Source data ->
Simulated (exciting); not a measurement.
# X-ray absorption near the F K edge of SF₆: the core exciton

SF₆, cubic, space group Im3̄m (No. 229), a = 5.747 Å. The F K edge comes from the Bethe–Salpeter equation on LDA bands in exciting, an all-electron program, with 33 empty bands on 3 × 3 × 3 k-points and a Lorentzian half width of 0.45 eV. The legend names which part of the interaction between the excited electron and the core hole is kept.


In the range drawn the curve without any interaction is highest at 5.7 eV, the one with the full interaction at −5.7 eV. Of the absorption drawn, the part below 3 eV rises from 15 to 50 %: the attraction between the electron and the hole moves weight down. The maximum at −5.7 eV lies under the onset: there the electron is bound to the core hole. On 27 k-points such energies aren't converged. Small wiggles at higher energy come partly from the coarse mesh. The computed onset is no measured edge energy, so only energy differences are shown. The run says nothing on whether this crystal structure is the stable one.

Assigned task ->
Please output the entries above, every line exactly as it reads.

Task result ->
Simulated (exciting); not a measurement.
# X-ray absorption near the F K edge of SF₆: the core exciton

SF₆, cubic, space group Im3̄m (No. 229), a = 5.747 Å. The F K edge comes from the Bethe–Salpeter equation on LDA bands in exciting, an all-electron program, with 33 empty bands on 3 × 3 × 3 k-points and a Lorentzian half width of 0.45 eV. The legend names which part of the interaction between the excited electron and the core hole is kept.


In the range drawn the curve without any interaction is highest at 5.7 eV, the one with the full interaction at −5.7 eV. Of the absorption drawn, the part below 3 eV rises from 15 to 50 %: the attraction between the electron and the hole moves weight down. The maximum at −5.7 eV lies under the onset: there the electron is bound to the core hole. On 27 k-points such energies aren't converged. Small wiggles at higher energy come partly from the coarse mesh. The computed onset is no measured edge energy, so only energy differences are shown. The run says nothing on whether this crystal structure is the stable one.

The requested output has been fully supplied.